§ **Work instruction**
Set down word for word the lines that begin the entries and run through the line containing "(2) 0.4 GPa.". Give nothing further.

====

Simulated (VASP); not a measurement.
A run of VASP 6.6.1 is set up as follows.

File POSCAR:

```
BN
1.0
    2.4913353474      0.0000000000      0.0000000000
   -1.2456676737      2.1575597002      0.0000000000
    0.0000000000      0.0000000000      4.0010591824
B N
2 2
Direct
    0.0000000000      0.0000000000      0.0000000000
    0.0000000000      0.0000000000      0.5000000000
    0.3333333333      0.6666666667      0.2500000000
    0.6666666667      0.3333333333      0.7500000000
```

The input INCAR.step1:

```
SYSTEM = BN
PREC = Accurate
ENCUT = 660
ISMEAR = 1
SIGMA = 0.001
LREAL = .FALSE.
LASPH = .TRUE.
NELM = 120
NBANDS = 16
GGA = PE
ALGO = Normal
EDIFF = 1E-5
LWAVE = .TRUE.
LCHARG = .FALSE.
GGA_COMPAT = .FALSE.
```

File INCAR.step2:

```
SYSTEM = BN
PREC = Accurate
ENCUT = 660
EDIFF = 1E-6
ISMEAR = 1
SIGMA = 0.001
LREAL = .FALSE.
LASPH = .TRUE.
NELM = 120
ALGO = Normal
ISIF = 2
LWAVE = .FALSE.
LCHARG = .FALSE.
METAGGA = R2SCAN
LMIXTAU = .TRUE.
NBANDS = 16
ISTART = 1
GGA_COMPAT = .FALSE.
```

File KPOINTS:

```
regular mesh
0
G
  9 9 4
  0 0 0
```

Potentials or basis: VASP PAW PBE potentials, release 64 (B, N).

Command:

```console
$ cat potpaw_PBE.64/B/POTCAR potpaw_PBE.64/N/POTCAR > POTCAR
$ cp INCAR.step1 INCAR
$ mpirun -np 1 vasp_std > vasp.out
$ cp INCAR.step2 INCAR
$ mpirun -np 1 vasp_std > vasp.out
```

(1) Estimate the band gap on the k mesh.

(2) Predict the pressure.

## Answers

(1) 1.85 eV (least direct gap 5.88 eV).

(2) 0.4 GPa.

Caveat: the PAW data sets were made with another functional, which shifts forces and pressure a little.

====

§ **Response box**
Simulated (VASP); not a measurement.
A run of VASP 6.6.1 is set up as follows.

File POSCAR:

```
BN
1.0
    2.4913353474      0.0000000000      0.0000000000
   -1.2456676737      2.1575597002      0.0000000000
    0.0000000000      0.0000000000      4.0010591824
B N
2 2
Direct
    0.0000000000      0.0000000000      0.0000000000
    0.0000000000      0.0000000000      0.5000000000
    0.3333333333      0.6666666667      0.2500000000
    0.6666666667      0.3333333333      0.7500000000
```

The input INCAR.step1:

```
SYSTEM = BN
PREC = Accurate
ENCUT = 660
ISMEAR = 1
SIGMA = 0.001
LREAL = .FALSE.
LASPH = .TRUE.
NELM = 120
NBANDS = 16
GGA = PE
ALGO = Normal
EDIFF = 1E-5
LWAVE = .TRUE.
LCHARG = .FALSE.
GGA_COMPAT = .FALSE.
```

File INCAR.step2:

```
SYSTEM = BN
PREC = Accurate
ENCUT = 660
EDIFF = 1E-6
ISMEAR = 1
SIGMA = 0.001
LREAL = .FALSE.
LASPH = .TRUE.
NELM = 120
ALGO = Normal
ISIF = 2
LWAVE = .FALSE.
LCHARG = .FALSE.
METAGGA = R2SCAN
LMIXTAU = .TRUE.
NBANDS = 16
ISTART = 1
GGA_COMPAT = .FALSE.
```

File KPOINTS:

```
regular mesh
0
G
  9 9 4
  0 0 0
```

Potentials or basis: VASP PAW PBE potentials, release 64 (B, N).

Command:

```console
$ cat potpaw_PBE.64/B/POTCAR potpaw_PBE.64/N/POTCAR > POTCAR
$ cp INCAR.step1 INCAR
$ mpirun -np 1 vasp_std > vasp.out
$ cp INCAR.step2 INCAR
$ mpirun -np 1 vasp_std > vasp.out
```

(1) Estimate the band gap on the k mesh.

(2) Predict the pressure.

## Answers

(1) 1.85 eV (least direct gap 5.88 eV).

(2) 0.4 GPa.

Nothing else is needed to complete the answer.